☆ ☆ ☆ ☆ ☆

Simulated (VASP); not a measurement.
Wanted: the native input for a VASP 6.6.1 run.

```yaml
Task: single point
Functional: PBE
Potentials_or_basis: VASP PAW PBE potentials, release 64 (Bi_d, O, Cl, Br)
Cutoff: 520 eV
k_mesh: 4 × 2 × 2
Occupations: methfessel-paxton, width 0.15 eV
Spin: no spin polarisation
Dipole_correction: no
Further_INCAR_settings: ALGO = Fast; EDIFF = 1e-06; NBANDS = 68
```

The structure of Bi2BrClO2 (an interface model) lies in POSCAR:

☆ ☆ ☆ ☆ ☆

Write out the whole listing again, exactly as it stands.

Task output =
Simulated (VASP); not a measurement.
Wanted: the native input for a VASP 6.6.1 run.

```yaml
Task: single point
Functional: PBE
Potentials_or_basis: VASP PAW PBE potentials, release 64 (Bi_d, O, Cl, Br)
Cutoff: 520 eV
k_mesh: 4 × 2 × 2
Occupations: methfessel-paxton, width 0.15 eV
Spin: no spin polarisation
Dipole_correction: no
Further_INCAR_settings: ALGO = Fast; EDIFF = 1e-06; NBANDS = 68
```

The structure of Bi2BrClO2 (an interface model) lies in POSCAR:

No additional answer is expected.